Work order: Starting at the line that contains "Calculation (CONQUEST 1.3): DFT" and ending at the line that contains "A. The equilibrium", the lines below are to be given again exactly, with nothing added.

-- Opening Marker --
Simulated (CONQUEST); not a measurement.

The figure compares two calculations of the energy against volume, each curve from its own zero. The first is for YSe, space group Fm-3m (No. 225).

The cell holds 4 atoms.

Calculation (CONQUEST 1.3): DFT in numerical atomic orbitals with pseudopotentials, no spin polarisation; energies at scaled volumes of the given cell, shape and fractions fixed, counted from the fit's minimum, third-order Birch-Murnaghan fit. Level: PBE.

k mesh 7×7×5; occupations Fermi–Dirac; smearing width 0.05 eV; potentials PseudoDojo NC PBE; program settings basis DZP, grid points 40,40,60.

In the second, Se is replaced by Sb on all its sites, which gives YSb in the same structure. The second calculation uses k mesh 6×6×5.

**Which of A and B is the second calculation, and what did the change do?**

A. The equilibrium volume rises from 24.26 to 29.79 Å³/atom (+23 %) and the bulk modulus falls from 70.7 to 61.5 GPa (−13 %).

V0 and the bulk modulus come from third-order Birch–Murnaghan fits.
-- Closing Marker --

Written answer:
Calculation (CONQUEST 1.3): DFT in numerical atomic orbitals with pseudopotentials, no spin polarisation; energies at scaled volumes of the given cell, shape and fractions fixed, counted from the fit's minimum, third-order Birch-Murnaghan fit. Level: PBE.

k mesh 7×7×5; occupations Fermi–Dirac; smearing width 0.05 eV; potentials PseudoDojo NC PBE; program settings basis DZP, grid points 40,40,60.

In the second, Se is replaced by Sb on all its sites, which gives YSb in the same structure. The second calculation uses k mesh 6×6×5.

**Which of A and B is the second calculation, and what did the change do?**

A. The equilibrium volume rises from 24.26 to 29.79 Å³/atom (+23 %) and the bulk modulus falls from 70.7 to 61.5 GPa (−13 %).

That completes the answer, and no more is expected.